ACTION ITEM
Output the lines below exactly, please, from the first line until the line with "Several settings changed at once.", counting both.

RAW DATA
--- --- ---

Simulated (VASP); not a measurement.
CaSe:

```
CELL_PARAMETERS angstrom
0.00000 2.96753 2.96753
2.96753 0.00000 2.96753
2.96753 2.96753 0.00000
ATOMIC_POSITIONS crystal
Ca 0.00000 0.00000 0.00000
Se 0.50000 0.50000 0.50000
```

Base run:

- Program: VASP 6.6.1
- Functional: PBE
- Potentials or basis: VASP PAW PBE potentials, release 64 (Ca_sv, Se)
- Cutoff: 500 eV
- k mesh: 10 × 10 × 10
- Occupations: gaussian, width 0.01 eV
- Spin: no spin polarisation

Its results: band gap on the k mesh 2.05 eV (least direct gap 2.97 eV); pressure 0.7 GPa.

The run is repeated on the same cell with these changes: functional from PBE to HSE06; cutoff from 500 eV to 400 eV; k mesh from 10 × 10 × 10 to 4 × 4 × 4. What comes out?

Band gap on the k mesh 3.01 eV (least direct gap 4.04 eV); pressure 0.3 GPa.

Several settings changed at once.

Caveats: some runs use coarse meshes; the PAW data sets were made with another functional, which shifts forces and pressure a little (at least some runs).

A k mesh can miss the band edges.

--- --- ---

EXERCISE ANSWER
Simulated (VASP); not a measurement.
CaSe:

```
CELL_PARAMETERS angstrom
0.00000 2.96753 2.96753
2.96753 0.00000 2.96753
2.96753 2.96753 0.00000
ATOMIC_POSITIONS crystal
Ca 0.00000 0.00000 0.00000
Se 0.50000 0.50000 0.50000
```

Base run:

- Program: VASP 6.6.1
- Functional: PBE
- Potentials or basis: VASP PAW PBE potentials, release 64 (Ca_sv, Se)
- Cutoff: 500 eV
- k mesh: 10 × 10 × 10
- Occupations: gaussian, width 0.01 eV
- Spin: no spin polarisation

Its results: band gap on the k mesh 2.05 eV (least direct gap 2.97 eV); pressure 0.7 GPa.

The run is repeated on the same cell with these changes: functional from PBE to HSE06; cutoff from 500 eV to 400 eV; k mesh from 10 × 10 × 10 to 4 × 4 × 4. What comes out?

Band gap on the k mesh 3.01 eV (least direct gap 4.04 eV); pressure 0.3 GPa.

Several settings changed at once.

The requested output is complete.